━━ Material shown

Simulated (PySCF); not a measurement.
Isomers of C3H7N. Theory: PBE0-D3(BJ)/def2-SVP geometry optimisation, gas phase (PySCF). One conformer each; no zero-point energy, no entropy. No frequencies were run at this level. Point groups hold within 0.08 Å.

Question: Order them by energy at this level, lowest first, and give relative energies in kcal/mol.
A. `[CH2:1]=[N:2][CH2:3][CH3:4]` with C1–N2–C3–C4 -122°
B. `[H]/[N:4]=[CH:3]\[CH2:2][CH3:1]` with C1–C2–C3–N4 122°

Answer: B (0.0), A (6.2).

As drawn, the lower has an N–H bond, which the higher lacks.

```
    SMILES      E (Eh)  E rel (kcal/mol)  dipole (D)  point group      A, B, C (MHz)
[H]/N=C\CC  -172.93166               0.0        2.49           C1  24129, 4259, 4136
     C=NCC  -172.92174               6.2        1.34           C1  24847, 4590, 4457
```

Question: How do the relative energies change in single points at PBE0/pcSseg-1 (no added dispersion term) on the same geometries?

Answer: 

━━━━

→ Work task: Take the entries above and return only the lines from the one with "Isomers of C3H7N." to the one with "Question: How do", both included, unchanged.

→ Response box:
Isomers of C3H7N. Theory: PBE0-D3(BJ)/def2-SVP geometry optimisation, gas phase (PySCF). One conformer each; no zero-point energy, no entropy. No frequencies were run at this level. Point groups hold within 0.08 Å.

Question: Order them by energy at this level, lowest first, and give relative energies in kcal/mol.
A. `[CH2:1]=[N:2][CH2:3][CH3:4]` with C1–N2–C3–C4 -122°
B. `[H]/[N:4]=[CH:3]\[CH2:2][CH3:1]` with C1–C2–C3–N4 122°

Answer: B (0.0), A (6.2).

As drawn, the lower has an N–H bond, which the higher lacks.

```
    SMILES      E (Eh)  E rel (kcal/mol)  dipole (D)  point group      A, B, C (MHz)
[H]/N=C\CC  -172.93166               0.0        2.49           C1  24129, 4259, 4136
     C=NCC  -172.92174               6.2        1.34           C1  24847, 4590, 4457
```

Question: How do the relative energies change in single points at PBE0/pcSseg-1 (no added dispersion term) on the same geometries?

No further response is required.